Supplied information:
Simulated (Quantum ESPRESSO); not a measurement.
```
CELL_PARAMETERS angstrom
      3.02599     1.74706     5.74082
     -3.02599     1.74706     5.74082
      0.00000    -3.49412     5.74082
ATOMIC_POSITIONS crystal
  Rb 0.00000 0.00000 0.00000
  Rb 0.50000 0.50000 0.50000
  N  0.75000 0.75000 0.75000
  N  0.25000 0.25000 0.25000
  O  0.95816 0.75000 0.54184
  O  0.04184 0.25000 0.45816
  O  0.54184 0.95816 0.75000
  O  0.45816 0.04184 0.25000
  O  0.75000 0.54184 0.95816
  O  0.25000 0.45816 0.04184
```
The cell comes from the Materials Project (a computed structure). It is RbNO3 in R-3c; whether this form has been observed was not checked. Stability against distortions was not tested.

Exercise: All entries are to be repeated exactly and completely.

Answer section:
Simulated (Quantum ESPRESSO); not a measurement.
```
CELL_PARAMETERS angstrom
      3.02599     1.74706     5.74082
     -3.02599     1.74706     5.74082
      0.00000    -3.49412     5.74082
ATOMIC_POSITIONS crystal
  Rb 0.00000 0.00000 0.00000
  Rb 0.50000 0.50000 0.50000
  N  0.75000 0.75000 0.75000
  N  0.25000 0.25000 0.25000
  O  0.95816 0.75000 0.54184
  O  0.04184 0.25000 0.45816
  O  0.54184 0.95816 0.75000
  O  0.45816 0.04184 0.25000
  O  0.75000 0.54184 0.95816
  O  0.25000 0.45816 0.04184
```
The cell comes from the Materials Project (a computed structure). It is RbNO3 in R-3c; whether this form has been observed was not checked. Stability against distortions was not tested.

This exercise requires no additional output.